* **Work instruction**: Transcribe exactly the lines that begin the material and continue through the line containing "no spin polarisation". Leave out whatever follows.

* **Material shown**:
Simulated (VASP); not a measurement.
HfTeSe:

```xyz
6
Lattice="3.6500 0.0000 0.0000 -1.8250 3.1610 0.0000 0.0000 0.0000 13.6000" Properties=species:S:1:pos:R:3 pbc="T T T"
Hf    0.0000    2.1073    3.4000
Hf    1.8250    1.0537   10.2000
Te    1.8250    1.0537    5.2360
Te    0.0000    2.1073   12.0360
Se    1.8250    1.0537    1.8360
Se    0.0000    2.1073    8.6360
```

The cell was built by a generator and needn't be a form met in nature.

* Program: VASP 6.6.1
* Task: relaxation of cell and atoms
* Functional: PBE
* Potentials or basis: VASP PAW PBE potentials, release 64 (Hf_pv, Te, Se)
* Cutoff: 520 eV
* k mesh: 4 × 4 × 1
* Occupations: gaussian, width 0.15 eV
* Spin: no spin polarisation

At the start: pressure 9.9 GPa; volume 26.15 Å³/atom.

* **Worked solution**:
Simulated (VASP); not a measurement.
HfTeSe:

```xyz
6
Lattice="3.6500 0.0000 0.0000 -1.8250 3.1610 0.0000 0.0000 0.0000 13.6000" Properties=species:S:1:pos:R:3 pbc="T T T"
Hf    0.0000    2.1073    3.4000
Hf    1.8250    1.0537   10.2000
Te    1.8250    1.0537    5.2360
Te    0.0000    2.1073   12.0360
Se    1.8250    1.0537    1.8360
Se    0.0000    2.1073    8.6360
```

The cell was built by a generator and needn't be a form met in nature.

* Program: VASP 6.6.1
* Task: relaxation of cell and atoms
* Functional: PBE
* Potentials or basis: VASP PAW PBE potentials, release 64 (Hf_pv, Te, Se)
* Cutoff: 520 eV
* k mesh: 4 × 4 × 1
* Occupations: gaussian, width 0.15 eV
* Spin: no spin polarisation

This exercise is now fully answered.